++++ Extracted records ++++

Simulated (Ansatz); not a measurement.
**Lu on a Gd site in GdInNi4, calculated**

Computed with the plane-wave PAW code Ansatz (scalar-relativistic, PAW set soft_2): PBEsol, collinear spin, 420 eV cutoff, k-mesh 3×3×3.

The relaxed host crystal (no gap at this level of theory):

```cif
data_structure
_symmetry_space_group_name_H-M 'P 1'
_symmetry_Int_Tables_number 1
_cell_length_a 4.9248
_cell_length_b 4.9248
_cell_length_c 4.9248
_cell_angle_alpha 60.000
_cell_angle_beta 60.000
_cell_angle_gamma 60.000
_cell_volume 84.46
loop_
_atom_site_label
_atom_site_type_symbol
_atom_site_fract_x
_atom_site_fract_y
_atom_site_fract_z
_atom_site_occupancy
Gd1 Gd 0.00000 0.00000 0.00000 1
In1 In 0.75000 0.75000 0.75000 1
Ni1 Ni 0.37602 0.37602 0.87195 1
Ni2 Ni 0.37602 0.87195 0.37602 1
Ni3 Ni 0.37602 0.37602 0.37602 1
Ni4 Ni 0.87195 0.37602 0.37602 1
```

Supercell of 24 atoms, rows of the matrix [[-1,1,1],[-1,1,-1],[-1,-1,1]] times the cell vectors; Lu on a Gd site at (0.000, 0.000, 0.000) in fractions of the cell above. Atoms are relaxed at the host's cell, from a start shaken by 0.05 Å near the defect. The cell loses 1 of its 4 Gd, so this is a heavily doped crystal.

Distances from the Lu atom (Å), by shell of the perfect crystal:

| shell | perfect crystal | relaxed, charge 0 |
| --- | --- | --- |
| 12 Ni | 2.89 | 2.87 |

++++

**Brief:**
Copy the records above exactly, please, but only from the first line through the line containing "Supercell of 24".

**Solution:**
Simulated (Ansatz); not a measurement.
**Lu on a Gd site in GdInNi4, calculated**

Computed with the plane-wave PAW code Ansatz (scalar-relativistic, PAW set soft_2): PBEsol, collinear spin, 420 eV cutoff, k-mesh 3×3×3.

The relaxed host crystal (no gap at this level of theory):

```cif
data_structure
_symmetry_space_group_name_H-M 'P 1'
_symmetry_Int_Tables_number 1
_cell_length_a 4.9248
_cell_length_b 4.9248
_cell_length_c 4.9248
_cell_angle_alpha 60.000
_cell_angle_beta 60.000
_cell_angle_gamma 60.000
_cell_volume 84.46
loop_
_atom_site_label
_atom_site_type_symbol
_atom_site_fract_x
_atom_site_fract_y
_atom_site_fract_z
_atom_site_occupancy
Gd1 Gd 0.00000 0.00000 0.00000 1
In1 In 0.75000 0.75000 0.75000 1
Ni1 Ni 0.37602 0.37602 0.87195 1
Ni2 Ni 0.37602 0.87195 0.37602 1
Ni3 Ni 0.37602 0.37602 0.37602 1
Ni4 Ni 0.87195 0.37602 0.37602 1
```

Supercell of 24 atoms, rows of the matrix [[-1,1,1],[-1,1,-1],[-1,-1,1]] times the cell vectors; Lu on a Gd site at (0.000, 0.000, 0.000) in fractions of the cell above. Atoms are relaxed at the host's cell, from a start shaken by 0.05 Å near the defect. The cell loses 1 of its 4 Gd, so this is a heavily doped crystal.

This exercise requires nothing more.